Study material:
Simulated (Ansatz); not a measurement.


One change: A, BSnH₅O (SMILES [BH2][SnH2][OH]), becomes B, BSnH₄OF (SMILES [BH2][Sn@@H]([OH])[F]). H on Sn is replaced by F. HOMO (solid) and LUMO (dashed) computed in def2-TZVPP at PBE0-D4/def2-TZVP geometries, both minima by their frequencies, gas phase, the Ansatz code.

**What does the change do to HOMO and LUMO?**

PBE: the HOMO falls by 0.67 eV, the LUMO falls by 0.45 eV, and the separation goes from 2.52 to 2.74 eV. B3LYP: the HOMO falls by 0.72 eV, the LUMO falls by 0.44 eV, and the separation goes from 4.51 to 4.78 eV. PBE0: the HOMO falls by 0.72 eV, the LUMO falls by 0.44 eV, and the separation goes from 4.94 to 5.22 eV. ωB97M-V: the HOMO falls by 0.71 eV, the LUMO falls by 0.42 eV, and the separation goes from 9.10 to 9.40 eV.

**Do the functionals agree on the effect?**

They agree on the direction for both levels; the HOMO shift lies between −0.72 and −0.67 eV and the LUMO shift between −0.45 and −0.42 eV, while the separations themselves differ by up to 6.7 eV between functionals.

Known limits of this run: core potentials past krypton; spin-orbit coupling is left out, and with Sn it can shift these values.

Exercise: Please give the full set of data again exactly.

Answer box:
Simulated (Ansatz); not a measurement.


One change: A, BSnH₅O (SMILES [BH2][SnH2][OH]), becomes B, BSnH₄OF (SMILES [BH2][Sn@@H]([OH])[F]). H on Sn is replaced by F. HOMO (solid) and LUMO (dashed) computed in def2-TZVPP at PBE0-D4/def2-TZVP geometries, both minima by their frequencies, gas phase, the Ansatz code.

**What does the change do to HOMO and LUMO?**

PBE: the HOMO falls by 0.67 eV, the LUMO falls by 0.45 eV, and the separation goes from 2.52 to 2.74 eV. B3LYP: the HOMO falls by 0.72 eV, the LUMO falls by 0.44 eV, and the separation goes from 4.51 to 4.78 eV. PBE0: the HOMO falls by 0.72 eV, the LUMO falls by 0.44 eV, and the separation goes from 4.94 to 5.22 eV. ωB97M-V: the HOMO falls by 0.71 eV, the LUMO falls by 0.42 eV, and the separation goes from 9.10 to 9.40 eV.

**Do the functionals agree on the effect?**

They agree on the direction for both levels; the HOMO shift lies between −0.72 and −0.67 eV and the LUMO shift between −0.45 and −0.42 eV, while the separations themselves differ by up to 6.7 eV between functionals.

Known limits of this run: core potentials past krypton; spin-orbit coupling is left out, and with Sn it can shift these values.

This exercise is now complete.